Activity: Transcribe, verbatim, every line from the start of the entries through the line that contains "The plot shows"; include both boundary lines and omit all others.

Data for analysis:
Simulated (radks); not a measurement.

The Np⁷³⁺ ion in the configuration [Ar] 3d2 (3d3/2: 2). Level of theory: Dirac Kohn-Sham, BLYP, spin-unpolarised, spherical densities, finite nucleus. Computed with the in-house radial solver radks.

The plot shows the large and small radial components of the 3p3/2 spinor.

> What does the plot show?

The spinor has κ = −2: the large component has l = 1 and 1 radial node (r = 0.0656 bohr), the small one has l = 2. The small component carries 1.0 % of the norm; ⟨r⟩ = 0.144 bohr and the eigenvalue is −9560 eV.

Task solution:
Simulated (radks); not a measurement.

The Np⁷³⁺ ion in the configuration [Ar] 3d2 (3d3/2: 2). Level of theory: Dirac Kohn-Sham, BLYP, spin-unpolarised, spherical densities, finite nucleus. Computed with the in-house radial solver radks.

The plot shows the large and small radial components of the 3p3/2 spinor.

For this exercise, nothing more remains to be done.